--- Material provided Enclosed Below ---

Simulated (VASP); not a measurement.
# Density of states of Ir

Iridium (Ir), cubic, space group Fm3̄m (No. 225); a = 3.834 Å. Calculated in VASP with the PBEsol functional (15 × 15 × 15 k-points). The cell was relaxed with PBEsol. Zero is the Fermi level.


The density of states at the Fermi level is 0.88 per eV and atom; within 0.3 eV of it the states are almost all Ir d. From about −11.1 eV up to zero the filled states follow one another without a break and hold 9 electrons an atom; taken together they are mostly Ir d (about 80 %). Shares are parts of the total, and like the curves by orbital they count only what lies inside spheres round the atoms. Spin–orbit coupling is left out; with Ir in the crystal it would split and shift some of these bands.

--- End of Enclosed Material provided ---

Exact retyping of every entry is required.

[Reply]:
Simulated (VASP); not a measurement.
# Density of states of Ir

Iridium (Ir), cubic, space group Fm3̄m (No. 225); a = 3.834 Å. Calculated in VASP with the PBEsol functional (15 × 15 × 15 k-points). The cell was relaxed with PBEsol. Zero is the Fermi level.


The density of states at the Fermi level is 0.88 per eV and atom; within 0.3 eV of it the states are almost all Ir d. From about −11.1 eV up to zero the filled states follow one another without a break and hold 9 electrons an atom; taken together they are mostly Ir d (about 80 %). Shares are parts of the total, and like the curves by orbital they count only what lies inside spheres round the atoms. Spin–orbit coupling is left out; with Ir in the crystal it would split and shift some of these bands.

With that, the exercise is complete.